> _DATASET ENTRIES_
====================

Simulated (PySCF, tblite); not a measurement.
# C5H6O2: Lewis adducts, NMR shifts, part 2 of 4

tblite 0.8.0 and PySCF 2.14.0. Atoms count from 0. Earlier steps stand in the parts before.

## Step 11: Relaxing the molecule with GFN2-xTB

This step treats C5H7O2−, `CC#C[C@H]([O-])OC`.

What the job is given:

====================

> _BRIEF_
Your task is to quote the lines above, beginning with the first and ending with the one that holds "This step treats".

> _ANSWER SECTION_
Simulated (PySCF, tblite); not a measurement.
# C5H6O2: Lewis adducts, NMR shifts, part 2 of 4

tblite 0.8.0 and PySCF 2.14.0. Atoms count from 0. Earlier steps stand in the parts before.

## Step 11: Relaxing the molecule with GFN2-xTB

This step treats C5H7O2−, `CC#C[C@H]([O-])OC`.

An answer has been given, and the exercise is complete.